*Action item*. Return the records in full, with every character preserved.

*Records provided*.
::::::::::

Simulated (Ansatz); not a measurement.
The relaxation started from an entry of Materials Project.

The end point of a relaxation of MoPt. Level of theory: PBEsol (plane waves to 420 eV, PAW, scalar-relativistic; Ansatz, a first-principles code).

::::::::::

*Written answer*.
Simulated (Ansatz); not a measurement.
The relaxation started from an entry of Materials Project.

The end point of a relaxation of MoPt. Level of theory: PBEsol (plane waves to 420 eV, PAW, scalar-relativistic; Ansatz, a first-principles code).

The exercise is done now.